**Exercise:** Would you write out, word for word, each line of the records below from the top through the one holding "Task: Order these"?

============

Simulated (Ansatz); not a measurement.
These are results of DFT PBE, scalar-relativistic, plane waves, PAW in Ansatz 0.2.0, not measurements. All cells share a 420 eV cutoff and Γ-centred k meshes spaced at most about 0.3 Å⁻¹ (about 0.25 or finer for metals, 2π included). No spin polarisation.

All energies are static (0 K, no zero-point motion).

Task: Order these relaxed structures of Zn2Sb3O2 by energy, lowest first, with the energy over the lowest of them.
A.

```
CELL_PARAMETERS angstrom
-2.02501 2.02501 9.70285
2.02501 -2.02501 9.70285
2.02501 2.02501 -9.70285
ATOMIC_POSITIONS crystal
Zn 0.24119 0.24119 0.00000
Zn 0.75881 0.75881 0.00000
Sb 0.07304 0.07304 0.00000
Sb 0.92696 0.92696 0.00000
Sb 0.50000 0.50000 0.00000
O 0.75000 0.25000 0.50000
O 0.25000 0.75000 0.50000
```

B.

============

**Exercise solution:**
Simulated (Ansatz); not a measurement.
These are results of DFT PBE, scalar-relativistic, plane waves, PAW in Ansatz 0.2.0, not measurements. All cells share a 420 eV cutoff and Γ-centred k meshes spaced at most about 0.3 Å⁻¹ (about 0.25 or finer for metals, 2π included). No spin polarisation.

All energies are static (0 K, no zero-point motion).

Task: Order these relaxed structures of Zn2Sb3O2 by energy, lowest first, with the energy over the lowest of them.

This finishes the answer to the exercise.